◇ ◇ ◇ ◇

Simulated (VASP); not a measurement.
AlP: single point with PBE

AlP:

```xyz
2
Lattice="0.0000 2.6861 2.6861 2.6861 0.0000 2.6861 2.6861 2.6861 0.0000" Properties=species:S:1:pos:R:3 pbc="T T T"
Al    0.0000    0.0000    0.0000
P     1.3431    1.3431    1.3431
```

◇ ◇ ◇ ◇

Work order: What's wanted here is every record, retyped exactly as shown above.

Expected answer:
Simulated (VASP); not a measurement.
AlP: single point with PBE

AlP:

```xyz
2
Lattice="0.0000 2.6861 2.6861 2.6861 0.0000 2.6861 2.6861 2.6861 0.0000" Properties=species:S:1:pos:R:3 pbc="T T T"
Al    0.0000    0.0000    0.0000
P     1.3431    1.3431    1.3431
```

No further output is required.